━━━

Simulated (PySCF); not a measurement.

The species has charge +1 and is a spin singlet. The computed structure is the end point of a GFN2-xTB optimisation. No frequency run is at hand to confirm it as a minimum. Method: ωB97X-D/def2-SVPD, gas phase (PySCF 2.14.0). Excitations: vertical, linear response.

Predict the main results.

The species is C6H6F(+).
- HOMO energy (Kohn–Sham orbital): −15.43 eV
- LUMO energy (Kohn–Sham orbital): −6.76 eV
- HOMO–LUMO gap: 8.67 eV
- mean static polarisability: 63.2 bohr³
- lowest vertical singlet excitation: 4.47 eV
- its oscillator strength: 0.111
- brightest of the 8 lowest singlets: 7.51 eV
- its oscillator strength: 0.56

━━━

**Work item**. Please return only the lines above, starting at the line that has "The species is C6H6F(+)." and ending at the line that has "- brightest of the 8 lowest singlets: 7.51 eV", keeping both and leaving each one unchanged.

**Answer area**.
The species is C6H6F(+).
- HOMO energy (Kohn–Sham orbital): −15.43 eV
- LUMO energy (Kohn–Sham orbital): −6.76 eV
- HOMO–LUMO gap: 8.67 eV
- mean static polarisability: 63.2 bohr³
- lowest vertical singlet excitation: 4.47 eV
- its oscillator strength: 0.111
- brightest of the 8 lowest singlets: 7.51 eV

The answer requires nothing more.